### Action item:
Please return each record exactly as it stands.

### Material provided:
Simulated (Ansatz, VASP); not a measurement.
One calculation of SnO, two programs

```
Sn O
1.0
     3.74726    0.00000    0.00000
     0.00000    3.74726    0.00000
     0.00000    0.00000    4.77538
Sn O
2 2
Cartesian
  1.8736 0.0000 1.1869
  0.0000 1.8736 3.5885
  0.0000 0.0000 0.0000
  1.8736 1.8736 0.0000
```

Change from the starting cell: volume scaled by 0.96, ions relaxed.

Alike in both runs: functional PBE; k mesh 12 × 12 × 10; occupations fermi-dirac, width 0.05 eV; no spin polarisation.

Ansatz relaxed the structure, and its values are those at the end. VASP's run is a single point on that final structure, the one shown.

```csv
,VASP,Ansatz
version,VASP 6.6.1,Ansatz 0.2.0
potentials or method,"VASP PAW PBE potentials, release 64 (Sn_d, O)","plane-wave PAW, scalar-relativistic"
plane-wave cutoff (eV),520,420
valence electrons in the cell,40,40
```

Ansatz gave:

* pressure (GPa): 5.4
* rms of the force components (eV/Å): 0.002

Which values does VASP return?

### Answer area:
Simulated (Ansatz, VASP); not a measurement.
One calculation of SnO, two programs

```
Sn O
1.0
     3.74726    0.00000    0.00000
     0.00000    3.74726    0.00000
     0.00000    0.00000    4.77538
Sn O
2 2
Cartesian
  1.8736 0.0000 1.1869
  0.0000 1.8736 3.5885
  0.0000 0.0000 0.0000
  1.8736 1.8736 0.0000
```

Change from the starting cell: volume scaled by 0.96, ions relaxed.

Alike in both runs: functional PBE; k mesh 12 × 12 × 10; occupations fermi-dirac, width 0.05 eV; no spin polarisation.

Ansatz relaxed the structure, and its values are those at the end. VASP's run is a single point on that final structure, the one shown.

```csv
,VASP,Ansatz
version,VASP 6.6.1,Ansatz 0.2.0
potentials or method,"VASP PAW PBE potentials, release 64 (Sn_d, O)","plane-wave PAW, scalar-relativistic"
plane-wave cutoff (eV),520,420
valence electrons in the cell,40,40
```

Ansatz gave:

* pressure (GPa): 5.4
* rms of the force components (eV/Å): 0.002

Which values does VASP return?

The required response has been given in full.